▶ Exercise:
Transcribe exactly each line of the entries, from the opening line to the line with "Input: 1 mol", with both of those lines included.

▶ Data excerpts:
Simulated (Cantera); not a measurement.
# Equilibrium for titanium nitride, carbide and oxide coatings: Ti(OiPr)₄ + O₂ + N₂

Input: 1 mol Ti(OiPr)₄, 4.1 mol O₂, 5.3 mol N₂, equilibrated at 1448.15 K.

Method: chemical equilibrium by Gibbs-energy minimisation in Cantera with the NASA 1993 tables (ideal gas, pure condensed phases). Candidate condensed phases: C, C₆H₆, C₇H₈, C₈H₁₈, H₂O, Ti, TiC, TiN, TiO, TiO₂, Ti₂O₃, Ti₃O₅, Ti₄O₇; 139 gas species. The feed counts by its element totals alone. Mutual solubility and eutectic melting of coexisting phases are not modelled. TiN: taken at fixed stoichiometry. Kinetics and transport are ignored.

▶ Worked solution:
Simulated (Cantera); not a measurement.
# Equilibrium for titanium nitride, carbide and oxide coatings: Ti(OiPr)₄ + O₂ + N₂

Input: 1 mol Ti(OiPr)₄, 4.1 mol O₂, 5.3 mol N₂, equilibrated at 1448.15 K.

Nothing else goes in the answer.